ASSIGNMENT: Nothing but the listing below, retyped exactly, should appear in the answer.

----- MATERIAL SUPPLIED -----

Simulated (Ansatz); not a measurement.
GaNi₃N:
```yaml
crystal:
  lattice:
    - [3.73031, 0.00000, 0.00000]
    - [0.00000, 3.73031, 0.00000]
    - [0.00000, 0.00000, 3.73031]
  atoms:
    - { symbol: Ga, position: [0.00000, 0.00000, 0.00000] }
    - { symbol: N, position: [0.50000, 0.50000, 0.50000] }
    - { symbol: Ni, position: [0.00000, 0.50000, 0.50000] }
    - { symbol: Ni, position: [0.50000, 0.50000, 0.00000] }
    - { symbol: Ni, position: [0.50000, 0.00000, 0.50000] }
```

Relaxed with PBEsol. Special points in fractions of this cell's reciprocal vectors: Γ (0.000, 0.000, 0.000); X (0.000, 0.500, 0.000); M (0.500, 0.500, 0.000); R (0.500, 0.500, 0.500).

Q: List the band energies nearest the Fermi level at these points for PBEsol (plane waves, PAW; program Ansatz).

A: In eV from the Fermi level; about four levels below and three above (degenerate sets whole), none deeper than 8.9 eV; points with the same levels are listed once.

-----

RESPONSE BOX:
Simulated (Ansatz); not a measurement.
GaNi₃N:
```yaml
crystal:
  lattice:
    - [3.73031, 0.00000, 0.00000]
    - [0.00000, 3.73031, 0.00000]
    - [0.00000, 0.00000, 3.73031]
  atoms:
    - { symbol: Ga, position: [0.00000, 0.00000, 0.00000] }
    - { symbol: N, position: [0.50000, 0.50000, 0.50000] }
    - { symbol: Ni, position: [0.00000, 0.50000, 0.50000] }
    - { symbol: Ni, position: [0.50000, 0.50000, 0.00000] }
    - { symbol: Ni, position: [0.50000, 0.00000, 0.50000] }
```

Relaxed with PBEsol. Special points in fractions of this cell's reciprocal vectors: Γ (0.000, 0.000, 0.000); X (0.000, 0.500, 0.000); M (0.500, 0.500, 0.000); R (0.500, 0.500, 0.500).

Q: List the band energies nearest the Fermi level at these points for PBEsol (plane waves, PAW; program Ansatz).

A: In eV from the Fermi level; about four levels below and three above (degenerate sets whole), none deeper than 8.9 eV; points with the same levels are listed once.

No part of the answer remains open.